ACTIVITY
Beginning with the first line and ending with the one containing "-1.50 | 2.17 |", copy the lines of the listing below exactly; omit everything else.

=======

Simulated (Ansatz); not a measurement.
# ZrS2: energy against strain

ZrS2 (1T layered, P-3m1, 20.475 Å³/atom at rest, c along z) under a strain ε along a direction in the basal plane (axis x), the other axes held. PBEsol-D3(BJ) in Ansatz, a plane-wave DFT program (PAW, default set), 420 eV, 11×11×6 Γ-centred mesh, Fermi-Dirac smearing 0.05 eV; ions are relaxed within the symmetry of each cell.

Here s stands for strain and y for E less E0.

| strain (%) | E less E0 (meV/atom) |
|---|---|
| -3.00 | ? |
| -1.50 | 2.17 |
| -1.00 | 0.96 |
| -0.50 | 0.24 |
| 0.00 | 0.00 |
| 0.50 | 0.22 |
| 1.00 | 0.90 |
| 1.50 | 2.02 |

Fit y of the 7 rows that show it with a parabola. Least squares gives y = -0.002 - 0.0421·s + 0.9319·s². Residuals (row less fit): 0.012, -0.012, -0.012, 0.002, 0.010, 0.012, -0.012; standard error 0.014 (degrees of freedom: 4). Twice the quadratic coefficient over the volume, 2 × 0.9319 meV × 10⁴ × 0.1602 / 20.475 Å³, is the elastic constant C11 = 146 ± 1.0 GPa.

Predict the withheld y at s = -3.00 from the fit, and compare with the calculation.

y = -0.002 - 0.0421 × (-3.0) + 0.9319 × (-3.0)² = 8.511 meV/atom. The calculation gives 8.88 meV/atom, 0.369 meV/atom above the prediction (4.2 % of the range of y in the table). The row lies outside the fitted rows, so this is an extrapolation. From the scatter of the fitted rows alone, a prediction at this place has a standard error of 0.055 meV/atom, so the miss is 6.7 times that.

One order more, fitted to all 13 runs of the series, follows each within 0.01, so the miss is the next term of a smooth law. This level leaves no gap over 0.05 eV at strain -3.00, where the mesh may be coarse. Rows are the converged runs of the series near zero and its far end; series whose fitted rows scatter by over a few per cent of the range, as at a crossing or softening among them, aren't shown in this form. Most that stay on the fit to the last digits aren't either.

=======

TASK OUTPUT
Simulated (Ansatz); not a measurement.
# ZrS2: energy against strain

ZrS2 (1T layered, P-3m1, 20.475 Å³/atom at rest, c along z) under a strain ε along a direction in the basal plane (axis x), the other axes held. PBEsol-D3(BJ) in Ansatz, a plane-wave DFT program (PAW, default set), 420 eV, 11×11×6 Γ-centred mesh, Fermi-Dirac smearing 0.05 eV; ions are relaxed within the symmetry of each cell.

Here s stands for strain and y for E less E0.

| strain (%) | E less E0 (meV/atom) |
|---|---|
| -3.00 | ? |
| -1.50 | 2.17 |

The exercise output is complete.